● Brief
Beneath this instruction is a block of data; output from it exactly the lines that run from the one containing "How did this run end?" through the one containing "Is anything amiss with this input?", inclusive.

(Dataset begins)

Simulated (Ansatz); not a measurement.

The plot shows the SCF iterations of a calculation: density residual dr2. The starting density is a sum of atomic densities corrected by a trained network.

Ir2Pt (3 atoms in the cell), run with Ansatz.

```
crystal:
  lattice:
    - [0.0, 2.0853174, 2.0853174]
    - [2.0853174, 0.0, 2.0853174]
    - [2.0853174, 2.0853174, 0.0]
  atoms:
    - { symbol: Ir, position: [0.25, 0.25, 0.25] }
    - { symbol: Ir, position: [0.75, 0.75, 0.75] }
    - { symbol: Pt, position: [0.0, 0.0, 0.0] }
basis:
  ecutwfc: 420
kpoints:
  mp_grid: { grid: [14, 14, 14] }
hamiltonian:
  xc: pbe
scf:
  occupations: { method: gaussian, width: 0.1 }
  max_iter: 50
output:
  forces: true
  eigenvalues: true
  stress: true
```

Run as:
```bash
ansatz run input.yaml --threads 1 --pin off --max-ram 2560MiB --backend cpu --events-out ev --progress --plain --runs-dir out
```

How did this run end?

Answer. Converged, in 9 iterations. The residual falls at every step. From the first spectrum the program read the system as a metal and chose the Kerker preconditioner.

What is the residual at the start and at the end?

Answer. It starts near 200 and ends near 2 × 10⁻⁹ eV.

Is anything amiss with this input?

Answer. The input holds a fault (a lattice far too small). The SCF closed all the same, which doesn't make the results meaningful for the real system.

(Dataset ends)

● Task output
How did this run end?

Answer. Converged, in 9 iterations. The residual falls at every step. From the first spectrum the program read the system as a metal and chose the Kerker preconditioner.

What is the residual at the start and at the end?

Answer. It starts near 200 and ends near 2 × 10⁻⁹ eV.

Is anything amiss with this input?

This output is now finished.